--
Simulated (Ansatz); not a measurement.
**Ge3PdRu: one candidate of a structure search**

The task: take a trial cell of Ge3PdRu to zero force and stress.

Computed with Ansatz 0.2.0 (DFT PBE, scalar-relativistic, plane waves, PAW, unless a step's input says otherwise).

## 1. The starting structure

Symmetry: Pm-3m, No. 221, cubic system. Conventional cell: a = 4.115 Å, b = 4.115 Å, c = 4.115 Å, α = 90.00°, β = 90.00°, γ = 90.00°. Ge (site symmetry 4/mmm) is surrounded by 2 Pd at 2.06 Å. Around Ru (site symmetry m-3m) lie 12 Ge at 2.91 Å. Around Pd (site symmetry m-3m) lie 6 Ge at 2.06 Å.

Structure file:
--

- _EXERCISE_
Copy the whole listing once more, exactly.

- _TASK OUTPUT_
Simulated (Ansatz); not a measurement.
**Ge3PdRu: one candidate of a structure search**

The task: take a trial cell of Ge3PdRu to zero force and stress.

Computed with Ansatz 0.2.0 (DFT PBE, scalar-relativistic, plane waves, PAW, unless a step's input says otherwise).

## 1. The starting structure

Symmetry: Pm-3m, No. 221, cubic system. Conventional cell: a = 4.115 Å, b = 4.115 Å, c = 4.115 Å, α = 90.00°, β = 90.00°, γ = 90.00°. Ge (site symmetry 4/mmm) is surrounded by 2 Pd at 2.06 Å. Around Ru (site symmetry m-3m) lie 12 Ge at 2.91 Å. Around Pd (site symmetry m-3m) lie 6 Ge at 2.06 Å.

Structure file:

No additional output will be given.